——————————

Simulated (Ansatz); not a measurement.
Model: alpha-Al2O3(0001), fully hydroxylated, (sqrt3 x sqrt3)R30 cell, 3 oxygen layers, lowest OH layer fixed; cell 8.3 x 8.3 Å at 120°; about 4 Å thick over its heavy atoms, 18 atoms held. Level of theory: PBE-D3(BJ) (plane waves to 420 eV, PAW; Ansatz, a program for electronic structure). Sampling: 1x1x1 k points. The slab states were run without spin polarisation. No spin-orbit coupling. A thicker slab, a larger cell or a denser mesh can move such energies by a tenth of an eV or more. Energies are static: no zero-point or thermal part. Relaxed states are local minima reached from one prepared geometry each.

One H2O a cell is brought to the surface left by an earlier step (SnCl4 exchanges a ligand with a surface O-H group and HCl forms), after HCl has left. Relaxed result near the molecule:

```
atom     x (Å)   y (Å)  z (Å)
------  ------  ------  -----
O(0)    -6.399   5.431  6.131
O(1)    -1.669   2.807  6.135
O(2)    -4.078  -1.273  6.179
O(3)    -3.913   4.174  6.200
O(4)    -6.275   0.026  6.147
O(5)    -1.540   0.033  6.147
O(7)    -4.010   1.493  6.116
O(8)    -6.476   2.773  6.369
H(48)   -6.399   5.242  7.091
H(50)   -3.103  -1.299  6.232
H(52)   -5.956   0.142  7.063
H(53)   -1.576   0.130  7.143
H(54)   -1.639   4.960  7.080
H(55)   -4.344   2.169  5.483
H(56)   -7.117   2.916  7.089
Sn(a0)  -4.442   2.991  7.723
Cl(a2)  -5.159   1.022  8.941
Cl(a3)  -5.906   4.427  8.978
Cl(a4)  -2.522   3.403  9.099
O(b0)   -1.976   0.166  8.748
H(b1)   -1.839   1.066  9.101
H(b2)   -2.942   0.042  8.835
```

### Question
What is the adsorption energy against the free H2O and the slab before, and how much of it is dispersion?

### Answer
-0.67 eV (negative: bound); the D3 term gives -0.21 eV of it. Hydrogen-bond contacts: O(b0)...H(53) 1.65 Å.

——————————

[BRIEF]
Looking at the material above, please copy exactly every line from its first line through the line containing "Model: alpha-Al2O3(0001), fully", with both ends included and nothing else.

[ANSWER SPACE]
Simulated (Ansatz); not a measurement.
Model: alpha-Al2O3(0001), fully hydroxylated, (sqrt3 x sqrt3)R30 cell, 3 oxygen layers, lowest OH layer fixed; cell 8.3 x 8.3 Å at 120°; about 4 Å thick over its heavy atoms, 18 atoms held. Level of theory: PBE-D3(BJ) (plane waves to 420 eV, PAW; Ansatz, a program for electronic structure). Sampling: 1x1x1 k points. The slab states were run without spin polarisation. No spin-orbit coupling. A thicker slab, a larger cell or a denser mesh can move such energies by a tenth of an eV or more. Energies are static: no zero-point or thermal part. Relaxed states are local minima reached from one prepared geometry each.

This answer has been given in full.